### Study material ###
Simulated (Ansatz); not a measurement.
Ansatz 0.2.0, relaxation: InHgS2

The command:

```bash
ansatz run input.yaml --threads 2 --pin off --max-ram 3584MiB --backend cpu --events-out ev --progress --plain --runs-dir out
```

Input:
###

● Work order
The data must be given again in full, exactly as written.

● Expected answer
Simulated (Ansatz); not a measurement.
Ansatz 0.2.0, relaxation: InHgS2

The command:

```bash
ansatz run input.yaml --threads 2 --pin off --max-ram 3584MiB --backend cpu --events-out ev --progress --plain --runs-dir out
```

Input:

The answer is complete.